▶ _Supplied entries_
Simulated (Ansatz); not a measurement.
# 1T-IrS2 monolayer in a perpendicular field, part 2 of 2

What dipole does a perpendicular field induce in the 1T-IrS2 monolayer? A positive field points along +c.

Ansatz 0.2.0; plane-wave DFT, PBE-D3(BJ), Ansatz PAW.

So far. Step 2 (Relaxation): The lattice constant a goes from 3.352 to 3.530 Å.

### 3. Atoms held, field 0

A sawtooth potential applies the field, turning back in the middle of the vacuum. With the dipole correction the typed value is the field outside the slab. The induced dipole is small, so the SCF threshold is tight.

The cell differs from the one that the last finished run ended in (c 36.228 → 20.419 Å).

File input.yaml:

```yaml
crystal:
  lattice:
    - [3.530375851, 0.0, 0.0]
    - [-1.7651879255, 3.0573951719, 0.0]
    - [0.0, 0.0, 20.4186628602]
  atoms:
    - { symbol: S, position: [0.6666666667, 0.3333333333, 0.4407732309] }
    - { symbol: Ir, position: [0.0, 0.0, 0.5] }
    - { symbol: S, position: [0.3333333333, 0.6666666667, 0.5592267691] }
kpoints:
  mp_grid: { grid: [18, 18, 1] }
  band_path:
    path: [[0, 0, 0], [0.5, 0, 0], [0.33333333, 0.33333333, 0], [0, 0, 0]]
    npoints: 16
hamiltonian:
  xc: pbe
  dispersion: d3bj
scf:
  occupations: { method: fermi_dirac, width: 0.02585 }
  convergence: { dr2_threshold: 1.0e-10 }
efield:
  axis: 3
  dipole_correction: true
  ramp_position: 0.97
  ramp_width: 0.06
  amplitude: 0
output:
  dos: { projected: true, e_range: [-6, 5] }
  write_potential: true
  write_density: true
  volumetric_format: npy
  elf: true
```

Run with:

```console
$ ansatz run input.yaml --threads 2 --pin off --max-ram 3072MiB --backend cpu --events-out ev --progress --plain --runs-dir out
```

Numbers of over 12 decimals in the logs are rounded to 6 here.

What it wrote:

▶ _Exercise_
There is a line with "Ansatz 0.2.0; plane-wave" and a line with "Numbers of over" above. Copy exactly those two lines and all lines between them, with nothing else.

▶ _Reply_
Ansatz 0.2.0; plane-wave DFT, PBE-D3(BJ), Ansatz PAW.

So far. Step 2 (Relaxation): The lattice constant a goes from 3.352 to 3.530 Å.

### 3. Atoms held, field 0

A sawtooth potential applies the field, turning back in the middle of the vacuum. With the dipole correction the typed value is the field outside the slab. The induced dipole is small, so the SCF threshold is tight.

The cell differs from the one that the last finished run ended in (c 36.228 → 20.419 Å).

File input.yaml:

```yaml
crystal:
  lattice:
    - [3.530375851, 0.0, 0.0]
    - [-1.7651879255, 3.0573951719, 0.0]
    - [0.0, 0.0, 20.4186628602]
  atoms:
    - { symbol: S, position: [0.6666666667, 0.3333333333, 0.4407732309] }
    - { symbol: Ir, position: [0.0, 0.0, 0.5] }
    - { symbol: S, position: [0.3333333333, 0.6666666667, 0.5592267691] }
kpoints:
  mp_grid: { grid: [18, 18, 1] }
  band_path:
    path: [[0, 0, 0], [0.5, 0, 0], [0.33333333, 0.33333333, 0], [0, 0, 0]]
    npoints: 16
hamiltonian:
  xc: pbe
  dispersion: d3bj
scf:
  occupations: { method: fermi_dirac, width: 0.02585 }
  convergence: { dr2_threshold: 1.0e-10 }
efield:
  axis: 3
  dipole_correction: true
  ramp_position: 0.97
  ramp_width: 0.06
  amplitude: 0
output:
  dos: { projected: true, e_range: [-6, 5] }
  write_potential: true
  write_density: true
  volumetric_format: npy
  elf: true
```

Run with:

```console
$ ansatz run input.yaml --threads 2 --pin off --max-ram 3072MiB --backend cpu --events-out ev --progress --plain --runs-dir out
```

Numbers of over 12 decimals in the logs are rounded to 6 here.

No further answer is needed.